───── Exercise data
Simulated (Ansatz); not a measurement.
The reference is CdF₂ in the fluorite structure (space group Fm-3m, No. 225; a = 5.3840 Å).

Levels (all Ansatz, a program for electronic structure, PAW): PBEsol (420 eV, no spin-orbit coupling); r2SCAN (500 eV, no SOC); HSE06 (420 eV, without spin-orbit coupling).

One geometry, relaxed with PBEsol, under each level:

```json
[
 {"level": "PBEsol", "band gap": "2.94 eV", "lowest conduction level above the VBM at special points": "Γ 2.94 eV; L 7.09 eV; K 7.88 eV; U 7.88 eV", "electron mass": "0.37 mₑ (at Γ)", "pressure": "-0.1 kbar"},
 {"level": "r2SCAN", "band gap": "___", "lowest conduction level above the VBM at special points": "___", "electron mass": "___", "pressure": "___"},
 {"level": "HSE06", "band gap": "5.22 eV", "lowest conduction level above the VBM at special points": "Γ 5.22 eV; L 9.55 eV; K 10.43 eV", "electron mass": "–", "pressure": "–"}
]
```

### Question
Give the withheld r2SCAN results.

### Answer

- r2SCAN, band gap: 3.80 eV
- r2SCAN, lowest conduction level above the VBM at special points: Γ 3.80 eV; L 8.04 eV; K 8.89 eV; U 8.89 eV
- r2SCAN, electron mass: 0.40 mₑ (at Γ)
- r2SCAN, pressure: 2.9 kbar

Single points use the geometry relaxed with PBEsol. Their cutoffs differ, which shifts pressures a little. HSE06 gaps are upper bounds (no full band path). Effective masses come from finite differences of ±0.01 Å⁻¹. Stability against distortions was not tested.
──────────

## Work request:
Quote, word for word, every line from the top of the entries through the line that holds "- r2SCAN, pressure: 2.9 kbar".

## Reply:
Simulated (Ansatz); not a measurement.
The reference is CdF₂ in the fluorite structure (space group Fm-3m, No. 225; a = 5.3840 Å).

Levels (all Ansatz, a program for electronic structure, PAW): PBEsol (420 eV, no spin-orbit coupling); r2SCAN (500 eV, no SOC); HSE06 (420 eV, without spin-orbit coupling).

One geometry, relaxed with PBEsol, under each level:

```json
[
 {"level": "PBEsol", "band gap": "2.94 eV", "lowest conduction level above the VBM at special points": "Γ 2.94 eV; L 7.09 eV; K 7.88 eV; U 7.88 eV", "electron mass": "0.37 mₑ (at Γ)", "pressure": "-0.1 kbar"},
 {"level": "r2SCAN", "band gap": "___", "lowest conduction level above the VBM at special points": "___", "electron mass": "___", "pressure": "___"},
 {"level": "HSE06", "band gap": "5.22 eV", "lowest conduction level above the VBM at special points": "Γ 5.22 eV; L 9.55 eV; K 10.43 eV", "electron mass": "–", "pressure": "–"}
]
```

### Question
Give the withheld r2SCAN results.

### Answer

- r2SCAN, band gap: 3.80 eV
- r2SCAN, lowest conduction level above the VBM at special points: Γ 3.80 eV; L 8.04 eV; K 8.89 eV; U 8.89 eV
- r2SCAN, electron mass: 0.40 mₑ (at Γ)
- r2SCAN, pressure: 2.9 kbar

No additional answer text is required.